» **DATASET EXCERPTS**:
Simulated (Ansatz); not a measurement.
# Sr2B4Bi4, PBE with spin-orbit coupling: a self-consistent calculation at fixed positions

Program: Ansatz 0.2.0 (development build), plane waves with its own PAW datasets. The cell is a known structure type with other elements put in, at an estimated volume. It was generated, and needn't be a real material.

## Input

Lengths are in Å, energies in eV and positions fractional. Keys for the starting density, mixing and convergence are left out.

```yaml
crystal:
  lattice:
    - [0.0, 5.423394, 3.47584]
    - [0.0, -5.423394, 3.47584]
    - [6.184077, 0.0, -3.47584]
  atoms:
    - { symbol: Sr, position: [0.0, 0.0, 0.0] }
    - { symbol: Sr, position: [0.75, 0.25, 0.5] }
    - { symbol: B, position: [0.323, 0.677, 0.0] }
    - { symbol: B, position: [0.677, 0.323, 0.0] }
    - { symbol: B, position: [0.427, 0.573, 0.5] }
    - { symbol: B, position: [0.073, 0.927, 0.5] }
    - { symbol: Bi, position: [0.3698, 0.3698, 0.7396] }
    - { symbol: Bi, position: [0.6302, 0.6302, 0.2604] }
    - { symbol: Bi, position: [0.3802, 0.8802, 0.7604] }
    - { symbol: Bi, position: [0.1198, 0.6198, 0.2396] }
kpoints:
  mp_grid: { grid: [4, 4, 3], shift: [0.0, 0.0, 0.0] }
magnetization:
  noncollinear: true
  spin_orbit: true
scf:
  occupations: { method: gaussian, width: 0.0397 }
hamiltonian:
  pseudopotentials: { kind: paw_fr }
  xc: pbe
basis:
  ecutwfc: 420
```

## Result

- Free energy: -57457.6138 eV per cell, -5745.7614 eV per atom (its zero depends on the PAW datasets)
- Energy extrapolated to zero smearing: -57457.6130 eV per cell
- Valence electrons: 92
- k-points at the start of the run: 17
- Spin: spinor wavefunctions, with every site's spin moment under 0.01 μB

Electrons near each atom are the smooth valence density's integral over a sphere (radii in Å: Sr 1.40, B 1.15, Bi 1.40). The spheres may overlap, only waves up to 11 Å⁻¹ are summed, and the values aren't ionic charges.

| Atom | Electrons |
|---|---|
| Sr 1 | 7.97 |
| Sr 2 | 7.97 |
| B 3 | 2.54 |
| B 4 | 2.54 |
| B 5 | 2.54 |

» **WORK ORDER**:
Could you please copy the lines of the listing above exactly, from its first line through the line bearing "- Free energy: -57457.6138", and nothing more?

» **EXERCISE RESPONSE**:
Simulated (Ansatz); not a measurement.
# Sr2B4Bi4, PBE with spin-orbit coupling: a self-consistent calculation at fixed positions

Program: Ansatz 0.2.0 (development build), plane waves with its own PAW datasets. The cell is a known structure type with other elements put in, at an estimated volume. It was generated, and needn't be a real material.

## Input

Lengths are in Å, energies in eV and positions fractional. Keys for the starting density, mixing and convergence are left out.

```yaml
crystal:
  lattice:
    - [0.0, 5.423394, 3.47584]
    - [0.0, -5.423394, 3.47584]
    - [6.184077, 0.0, -3.47584]
  atoms:
    - { symbol: Sr, position: [0.0, 0.0, 0.0] }
    - { symbol: Sr, position: [0.75, 0.25, 0.5] }
    - { symbol: B, position: [0.323, 0.677, 0.0] }
    - { symbol: B, position: [0.677, 0.323, 0.0] }
    - { symbol: B, position: [0.427, 0.573, 0.5] }
    - { symbol: B, position: [0.073, 0.927, 0.5] }
    - { symbol: Bi, position: [0.3698, 0.3698, 0.7396] }
    - { symbol: Bi, position: [0.6302, 0.6302, 0.2604] }
    - { symbol: Bi, position: [0.3802, 0.8802, 0.7604] }
    - { symbol: Bi, position: [0.1198, 0.6198, 0.2396] }
kpoints:
  mp_grid: { grid: [4, 4, 3], shift: [0.0, 0.0, 0.0] }
magnetization:
  noncollinear: true
  spin_orbit: true
scf:
  occupations: { method: gaussian, width: 0.0397 }
hamiltonian:
  pseudopotentials: { kind: paw_fr }
  xc: pbe
basis:
  ecutwfc: 420
```

## Result

- Free energy: -57457.6138 eV per cell, -5745.7614 eV per atom (its zero depends on the PAW datasets)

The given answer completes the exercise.